%%
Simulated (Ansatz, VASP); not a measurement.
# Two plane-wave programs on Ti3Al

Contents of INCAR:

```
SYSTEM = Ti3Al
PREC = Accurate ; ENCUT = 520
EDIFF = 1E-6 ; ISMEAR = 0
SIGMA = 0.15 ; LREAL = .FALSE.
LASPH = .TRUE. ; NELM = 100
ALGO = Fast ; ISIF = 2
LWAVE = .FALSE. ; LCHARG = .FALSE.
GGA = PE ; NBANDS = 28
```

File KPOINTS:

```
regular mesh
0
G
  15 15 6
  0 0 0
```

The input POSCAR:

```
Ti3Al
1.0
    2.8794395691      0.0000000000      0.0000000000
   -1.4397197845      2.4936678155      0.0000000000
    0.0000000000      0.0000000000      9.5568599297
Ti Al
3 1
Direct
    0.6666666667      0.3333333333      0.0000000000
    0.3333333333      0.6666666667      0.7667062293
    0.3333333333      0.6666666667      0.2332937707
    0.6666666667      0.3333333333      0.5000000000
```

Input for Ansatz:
%%

● Required action
In this exercise, repeat the entries above verbatim.

● Task response
Simulated (Ansatz, VASP); not a measurement.
# Two plane-wave programs on Ti3Al

Contents of INCAR:

```
SYSTEM = Ti3Al
PREC = Accurate ; ENCUT = 520
EDIFF = 1E-6 ; ISMEAR = 0
SIGMA = 0.15 ; LREAL = .FALSE.
LASPH = .TRUE. ; NELM = 100
ALGO = Fast ; ISIF = 2
LWAVE = .FALSE. ; LCHARG = .FALSE.
GGA = PE ; NBANDS = 28
```

File KPOINTS:

```
regular mesh
0
G
  15 15 6
  0 0 0
```

The input POSCAR:

```
Ti3Al
1.0
    2.8794395691      0.0000000000      0.0000000000
   -1.4397197845      2.4936678155      0.0000000000
    0.0000000000      0.0000000000      9.5568599297
Ti Al
3 1
Direct
    0.6666666667      0.3333333333      0.0000000000
    0.3333333333      0.6666666667      0.7667062293
    0.3333333333      0.6666666667      0.2332937707
    0.6666666667      0.3333333333      0.5000000000
```

Input for Ansatz:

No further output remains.